● **INPUT DATA**
%%
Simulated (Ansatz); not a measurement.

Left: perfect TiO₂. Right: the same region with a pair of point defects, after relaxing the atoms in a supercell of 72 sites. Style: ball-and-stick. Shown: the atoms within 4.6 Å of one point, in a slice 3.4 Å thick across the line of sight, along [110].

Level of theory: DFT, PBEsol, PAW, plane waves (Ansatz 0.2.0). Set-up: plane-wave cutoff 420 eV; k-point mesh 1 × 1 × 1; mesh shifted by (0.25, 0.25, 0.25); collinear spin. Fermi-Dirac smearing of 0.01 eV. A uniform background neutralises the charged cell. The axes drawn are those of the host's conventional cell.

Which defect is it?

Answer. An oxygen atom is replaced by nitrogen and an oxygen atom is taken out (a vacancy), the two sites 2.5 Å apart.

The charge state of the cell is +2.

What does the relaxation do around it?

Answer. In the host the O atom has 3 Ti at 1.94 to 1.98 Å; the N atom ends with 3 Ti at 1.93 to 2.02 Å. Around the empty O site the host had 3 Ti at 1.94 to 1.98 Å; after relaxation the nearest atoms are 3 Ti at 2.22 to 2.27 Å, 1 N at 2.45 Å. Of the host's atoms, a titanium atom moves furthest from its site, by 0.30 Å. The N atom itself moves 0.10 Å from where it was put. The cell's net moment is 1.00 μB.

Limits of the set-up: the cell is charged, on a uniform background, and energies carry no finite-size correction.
%%

● **WORK ORDER**
Output, please, only the lines running from the start of the entries through the line that contains "Left: perfect TiO₂.", including both of those lines.

● **RESPONSE AREA**
Simulated (Ansatz); not a measurement.

Left: perfect TiO₂. Right: the same region with a pair of point defects, after relaxing the atoms in a supercell of 72 sites. Style: ball-and-stick. Shown: the atoms within 4.6 Å of one point, in a slice 3.4 Å thick across the line of sight, along [110].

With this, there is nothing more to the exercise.